## Work item
Copy the lines of the entries exactly, from the opening one to the one holding "The system is", and leave out everything after.

☆ ☆ ☆ ☆

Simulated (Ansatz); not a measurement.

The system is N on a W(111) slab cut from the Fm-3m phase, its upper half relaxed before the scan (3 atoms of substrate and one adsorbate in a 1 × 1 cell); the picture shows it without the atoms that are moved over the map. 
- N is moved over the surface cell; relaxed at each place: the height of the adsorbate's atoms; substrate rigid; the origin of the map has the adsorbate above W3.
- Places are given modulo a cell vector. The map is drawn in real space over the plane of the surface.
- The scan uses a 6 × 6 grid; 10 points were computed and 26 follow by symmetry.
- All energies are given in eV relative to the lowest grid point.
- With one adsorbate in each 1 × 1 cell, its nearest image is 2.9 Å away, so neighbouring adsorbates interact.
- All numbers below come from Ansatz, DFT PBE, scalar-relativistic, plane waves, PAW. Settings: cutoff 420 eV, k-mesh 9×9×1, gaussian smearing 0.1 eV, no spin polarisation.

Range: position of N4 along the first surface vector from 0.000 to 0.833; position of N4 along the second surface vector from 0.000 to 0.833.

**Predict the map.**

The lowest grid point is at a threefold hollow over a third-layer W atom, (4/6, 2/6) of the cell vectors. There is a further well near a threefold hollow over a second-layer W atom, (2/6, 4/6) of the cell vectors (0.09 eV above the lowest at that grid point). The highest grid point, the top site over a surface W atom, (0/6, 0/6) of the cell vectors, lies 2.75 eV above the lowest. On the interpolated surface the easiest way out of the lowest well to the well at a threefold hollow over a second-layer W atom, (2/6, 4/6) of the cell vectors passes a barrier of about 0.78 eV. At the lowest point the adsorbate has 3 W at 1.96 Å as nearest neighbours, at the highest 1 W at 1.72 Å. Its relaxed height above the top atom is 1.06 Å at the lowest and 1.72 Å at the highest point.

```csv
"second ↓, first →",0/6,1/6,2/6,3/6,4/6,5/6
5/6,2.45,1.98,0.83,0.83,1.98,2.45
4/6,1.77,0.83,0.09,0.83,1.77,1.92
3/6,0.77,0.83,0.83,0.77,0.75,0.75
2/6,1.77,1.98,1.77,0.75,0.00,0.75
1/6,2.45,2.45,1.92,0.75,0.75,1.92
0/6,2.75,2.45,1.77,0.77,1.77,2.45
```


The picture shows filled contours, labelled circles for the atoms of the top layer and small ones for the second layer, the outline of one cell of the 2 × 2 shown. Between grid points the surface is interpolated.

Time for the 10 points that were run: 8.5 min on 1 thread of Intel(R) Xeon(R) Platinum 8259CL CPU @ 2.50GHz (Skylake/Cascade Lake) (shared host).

☆ ☆ ☆ ☆

## Written reply
Simulated (Ansatz); not a measurement.

The system is N on a W(111) slab cut from the Fm-3m phase, its upper half relaxed before the scan (3 atoms of substrate and one adsorbate in a 1 × 1 cell); the picture shows it without the atoms that are moved over the map. 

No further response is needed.